▶ [Assignment]: A complete and exact copy of the data below is the task.

*** Block opens ***
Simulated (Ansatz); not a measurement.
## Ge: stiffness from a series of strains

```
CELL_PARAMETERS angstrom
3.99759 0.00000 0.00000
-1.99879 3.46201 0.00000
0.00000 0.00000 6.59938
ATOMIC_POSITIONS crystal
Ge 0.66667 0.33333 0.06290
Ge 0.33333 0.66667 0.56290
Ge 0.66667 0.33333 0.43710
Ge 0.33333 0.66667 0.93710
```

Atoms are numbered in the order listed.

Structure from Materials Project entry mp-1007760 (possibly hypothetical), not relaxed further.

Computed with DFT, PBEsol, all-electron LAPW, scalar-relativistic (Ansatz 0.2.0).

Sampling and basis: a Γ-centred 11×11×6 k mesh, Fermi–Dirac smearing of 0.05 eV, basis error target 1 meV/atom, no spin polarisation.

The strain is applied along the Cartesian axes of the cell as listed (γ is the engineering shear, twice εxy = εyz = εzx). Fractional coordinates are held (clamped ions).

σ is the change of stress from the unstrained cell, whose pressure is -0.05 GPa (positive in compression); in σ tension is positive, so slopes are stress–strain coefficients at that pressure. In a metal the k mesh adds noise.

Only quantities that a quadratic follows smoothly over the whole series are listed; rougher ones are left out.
*** Block closes ***

▶ [Result]:
Simulated (Ansatz); not a measurement.
## Ge: stiffness from a series of strains

```
CELL_PARAMETERS angstrom
3.99759 0.00000 0.00000
-1.99879 3.46201 0.00000
0.00000 0.00000 6.59938
ATOMIC_POSITIONS crystal
Ge 0.66667 0.33333 0.06290
Ge 0.33333 0.66667 0.56290
Ge 0.66667 0.33333 0.43710
Ge 0.33333 0.66667 0.93710
```

Atoms are numbered in the order listed.

Structure from Materials Project entry mp-1007760 (possibly hypothetical), not relaxed further.

Computed with DFT, PBEsol, all-electron LAPW, scalar-relativistic (Ansatz 0.2.0).

Sampling and basis: a Γ-centred 11×11×6 k mesh, Fermi–Dirac smearing of 0.05 eV, basis error target 1 meV/atom, no spin polarisation.

The strain is applied along the Cartesian axes of the cell as listed (γ is the engineering shear, twice εxy = εyz = εzx). Fractional coordinates are held (clamped ions).

σ is the change of stress from the unstrained cell, whose pressure is -0.05 GPa (positive in compression); in σ tension is positive, so slopes are stress–strain coefficients at that pressure. In a metal the k mesh adds noise.

Only quantities that a quadratic follows smoothly over the whole series are listed; rougher ones are left out.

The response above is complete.